*Activity*
Take the material below and restate it word for word, stopping after the line in which "Aim: this structure" occurs.

Information shown below:

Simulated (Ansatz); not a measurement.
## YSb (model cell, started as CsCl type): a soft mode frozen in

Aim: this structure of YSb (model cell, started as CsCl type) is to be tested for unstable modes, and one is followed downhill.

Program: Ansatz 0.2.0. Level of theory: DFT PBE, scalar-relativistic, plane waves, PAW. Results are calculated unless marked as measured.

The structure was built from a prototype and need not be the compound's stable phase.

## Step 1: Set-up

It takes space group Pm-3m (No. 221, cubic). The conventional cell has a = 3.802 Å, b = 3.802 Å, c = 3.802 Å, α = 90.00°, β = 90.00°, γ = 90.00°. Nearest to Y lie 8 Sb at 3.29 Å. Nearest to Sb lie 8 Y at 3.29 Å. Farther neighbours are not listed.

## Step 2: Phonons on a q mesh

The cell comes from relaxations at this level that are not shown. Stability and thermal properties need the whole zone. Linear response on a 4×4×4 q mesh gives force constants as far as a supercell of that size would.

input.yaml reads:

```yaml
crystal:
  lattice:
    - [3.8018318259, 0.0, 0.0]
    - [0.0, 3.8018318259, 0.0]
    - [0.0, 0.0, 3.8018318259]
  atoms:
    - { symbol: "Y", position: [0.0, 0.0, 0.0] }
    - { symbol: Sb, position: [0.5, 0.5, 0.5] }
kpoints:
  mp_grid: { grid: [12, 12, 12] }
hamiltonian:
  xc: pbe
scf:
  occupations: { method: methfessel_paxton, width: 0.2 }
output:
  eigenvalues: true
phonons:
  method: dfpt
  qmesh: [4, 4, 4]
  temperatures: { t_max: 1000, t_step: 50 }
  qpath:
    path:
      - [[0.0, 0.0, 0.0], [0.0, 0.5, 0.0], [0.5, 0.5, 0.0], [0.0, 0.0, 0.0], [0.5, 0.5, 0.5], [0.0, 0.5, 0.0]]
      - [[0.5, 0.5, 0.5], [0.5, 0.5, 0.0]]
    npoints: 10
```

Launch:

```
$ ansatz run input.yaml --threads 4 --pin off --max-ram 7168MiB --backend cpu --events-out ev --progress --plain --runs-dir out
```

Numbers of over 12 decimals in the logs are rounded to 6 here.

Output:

End of Information shown.

*Answer area*
Simulated (Ansatz); not a measurement.
## YSb (model cell, started as CsCl type): a soft mode frozen in

Aim: this structure of YSb (model cell, started as CsCl type) is to be tested for unstable modes, and one is followed downhill.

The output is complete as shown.